_Data extracts:_
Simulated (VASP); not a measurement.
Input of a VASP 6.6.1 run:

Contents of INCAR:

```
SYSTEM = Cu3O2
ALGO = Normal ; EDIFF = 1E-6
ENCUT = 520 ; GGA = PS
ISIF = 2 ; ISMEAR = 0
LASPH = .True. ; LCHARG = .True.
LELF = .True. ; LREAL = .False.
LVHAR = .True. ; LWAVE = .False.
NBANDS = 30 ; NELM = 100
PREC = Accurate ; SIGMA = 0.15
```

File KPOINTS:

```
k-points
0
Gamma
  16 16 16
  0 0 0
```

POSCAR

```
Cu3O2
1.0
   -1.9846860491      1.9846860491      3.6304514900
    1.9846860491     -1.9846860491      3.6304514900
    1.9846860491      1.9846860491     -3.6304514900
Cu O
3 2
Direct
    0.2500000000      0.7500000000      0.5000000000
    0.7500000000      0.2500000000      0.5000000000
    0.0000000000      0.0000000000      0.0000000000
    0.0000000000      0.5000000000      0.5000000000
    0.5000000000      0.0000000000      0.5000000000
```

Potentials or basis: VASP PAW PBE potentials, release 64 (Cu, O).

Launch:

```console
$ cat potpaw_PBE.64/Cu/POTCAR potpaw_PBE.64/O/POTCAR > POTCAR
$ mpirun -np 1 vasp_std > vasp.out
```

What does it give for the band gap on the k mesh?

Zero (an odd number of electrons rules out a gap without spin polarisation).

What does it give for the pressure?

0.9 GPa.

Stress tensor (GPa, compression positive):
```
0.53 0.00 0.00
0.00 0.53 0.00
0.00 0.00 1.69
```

_Assigned task:_
Could you print the material above once more, exactly as it stands?

_Reply:_
Simulated (VASP); not a measurement.
Input of a VASP 6.6.1 run:

Contents of INCAR:

```
SYSTEM = Cu3O2
ALGO = Normal ; EDIFF = 1E-6
ENCUT = 520 ; GGA = PS
ISIF = 2 ; ISMEAR = 0
LASPH = .True. ; LCHARG = .True.
LELF = .True. ; LREAL = .False.
LVHAR = .True. ; LWAVE = .False.
NBANDS = 30 ; NELM = 100
PREC = Accurate ; SIGMA = 0.15
```

File KPOINTS:

```
k-points
0
Gamma
  16 16 16
  0 0 0
```

POSCAR

```
Cu3O2
1.0
   -1.9846860491      1.9846860491      3.6304514900
    1.9846860491     -1.9846860491      3.6304514900
    1.9846860491      1.9846860491     -3.6304514900
Cu O
3 2
Direct
    0.2500000000      0.7500000000      0.5000000000
    0.7500000000      0.2500000000      0.5000000000
    0.0000000000      0.0000000000      0.0000000000
    0.0000000000      0.5000000000      0.5000000000
    0.5000000000      0.0000000000      0.5000000000
```

Potentials or basis: VASP PAW PBE potentials, release 64 (Cu, O).

Launch:

```console
$ cat potpaw_PBE.64/Cu/POTCAR potpaw_PBE.64/O/POTCAR > POTCAR
$ mpirun -np 1 vasp_std > vasp.out
```

What does it give for the band gap on the k mesh?

Zero (an odd number of electrons rules out a gap without spin polarisation).

What does it give for the pressure?

0.9 GPa.

Stress tensor (GPa, compression positive):
```
0.53 0.00 0.00
0.00 0.53 0.00
0.00 0.00 1.69
```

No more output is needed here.